§ Entries provided
■ ■ ■ ■ ■

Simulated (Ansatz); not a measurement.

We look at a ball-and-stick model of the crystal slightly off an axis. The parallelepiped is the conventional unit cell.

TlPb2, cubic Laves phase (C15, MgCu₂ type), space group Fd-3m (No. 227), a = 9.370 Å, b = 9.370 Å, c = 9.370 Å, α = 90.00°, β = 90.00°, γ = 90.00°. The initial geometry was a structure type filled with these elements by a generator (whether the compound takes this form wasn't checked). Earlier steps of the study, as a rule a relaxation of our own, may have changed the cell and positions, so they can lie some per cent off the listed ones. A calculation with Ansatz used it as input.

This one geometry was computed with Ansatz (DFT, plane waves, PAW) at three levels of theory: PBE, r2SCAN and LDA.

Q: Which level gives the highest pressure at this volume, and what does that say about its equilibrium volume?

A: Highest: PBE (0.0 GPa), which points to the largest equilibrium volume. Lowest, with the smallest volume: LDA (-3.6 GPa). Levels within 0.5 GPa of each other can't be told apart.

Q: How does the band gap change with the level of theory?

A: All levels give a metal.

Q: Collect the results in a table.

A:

■ ■ ■ ■ ■

Above are the records. Copy the lines beginning at the one that has "This one geometry" and ending with the one that has "Q: Which level", unchanged.

This one geometry was computed with Ansatz (DFT, plane waves, PAW) at three levels of theory: PBE, r2SCAN and LDA.

Q: Which level gives the highest pressure at this volume, and what does that say about its equilibrium volume?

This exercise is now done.